Assignment
Can you quote, word for word, every line from the first line of the records below through the line containing "Energies of different", and nothing else?

Given data
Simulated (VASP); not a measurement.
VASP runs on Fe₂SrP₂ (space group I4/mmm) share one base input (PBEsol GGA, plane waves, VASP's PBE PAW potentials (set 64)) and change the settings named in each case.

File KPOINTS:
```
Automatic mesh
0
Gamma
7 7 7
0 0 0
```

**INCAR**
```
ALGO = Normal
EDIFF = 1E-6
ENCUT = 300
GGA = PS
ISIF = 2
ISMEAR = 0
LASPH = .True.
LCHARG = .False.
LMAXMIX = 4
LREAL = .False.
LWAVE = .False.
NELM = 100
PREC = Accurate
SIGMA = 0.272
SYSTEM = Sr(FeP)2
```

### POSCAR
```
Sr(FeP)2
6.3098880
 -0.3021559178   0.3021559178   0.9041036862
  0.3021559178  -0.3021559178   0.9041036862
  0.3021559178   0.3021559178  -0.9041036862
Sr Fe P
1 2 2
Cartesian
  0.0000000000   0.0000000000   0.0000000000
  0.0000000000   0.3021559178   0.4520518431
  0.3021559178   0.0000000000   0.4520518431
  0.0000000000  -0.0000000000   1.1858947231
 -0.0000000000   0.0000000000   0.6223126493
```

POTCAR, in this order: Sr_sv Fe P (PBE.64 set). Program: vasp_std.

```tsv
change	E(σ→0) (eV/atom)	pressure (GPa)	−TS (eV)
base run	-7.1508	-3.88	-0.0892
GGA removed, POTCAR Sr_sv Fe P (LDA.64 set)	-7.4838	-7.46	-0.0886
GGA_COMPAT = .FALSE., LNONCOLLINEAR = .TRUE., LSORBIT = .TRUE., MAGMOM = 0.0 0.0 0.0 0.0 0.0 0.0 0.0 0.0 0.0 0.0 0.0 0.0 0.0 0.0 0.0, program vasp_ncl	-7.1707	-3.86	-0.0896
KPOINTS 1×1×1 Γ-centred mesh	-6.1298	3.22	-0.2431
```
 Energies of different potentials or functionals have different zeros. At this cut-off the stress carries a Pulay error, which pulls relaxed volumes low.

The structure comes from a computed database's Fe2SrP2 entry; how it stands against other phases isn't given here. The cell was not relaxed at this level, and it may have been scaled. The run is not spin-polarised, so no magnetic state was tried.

Reply
Simulated (VASP); not a measurement.
VASP runs on Fe₂SrP₂ (space group I4/mmm) share one base input (PBEsol GGA, plane waves, VASP's PBE PAW potentials (set 64)) and change the settings named in each case.

File KPOINTS:
```
Automatic mesh
0
Gamma
7 7 7
0 0 0
```

**INCAR**
```
ALGO = Normal
EDIFF = 1E-6
ENCUT = 300
GGA = PS
ISIF = 2
ISMEAR = 0
LASPH = .True.
LCHARG = .False.
LMAXMIX = 4
LREAL = .False.
LWAVE = .False.
NELM = 100
PREC = Accurate
SIGMA = 0.272
SYSTEM = Sr(FeP)2
```

### POSCAR
```
Sr(FeP)2
6.3098880
 -0.3021559178   0.3021559178   0.9041036862
  0.3021559178  -0.3021559178   0.9041036862
  0.3021559178   0.3021559178  -0.9041036862
Sr Fe P
1 2 2
Cartesian
  0.0000000000   0.0000000000   0.0000000000
  0.0000000000   0.3021559178   0.4520518431
  0.3021559178   0.0000000000   0.4520518431
  0.0000000000  -0.0000000000   1.1858947231
 -0.0000000000   0.0000000000   0.6223126493
```

POTCAR, in this order: Sr_sv Fe P (PBE.64 set). Program: vasp_std.

```tsv
change	E(σ→0) (eV/atom)	pressure (GPa)	−TS (eV)
base run	-7.1508	-3.88	-0.0892
GGA removed, POTCAR Sr_sv Fe P (LDA.64 set)	-7.4838	-7.46	-0.0886
GGA_COMPAT = .FALSE., LNONCOLLINEAR = .TRUE., LSORBIT = .TRUE., MAGMOM = 0.0 0.0 0.0 0.0 0.0 0.0 0.0 0.0 0.0 0.0 0.0 0.0 0.0 0.0 0.0, program vasp_ncl	-7.1707	-3.86	-0.0896
KPOINTS 1×1×1 Γ-centred mesh	-6.1298	3.22	-0.2431
```
 Energies of different potentials or functionals have different zeros. At this cut-off the stress carries a Pulay error, which pulls relaxed volumes low.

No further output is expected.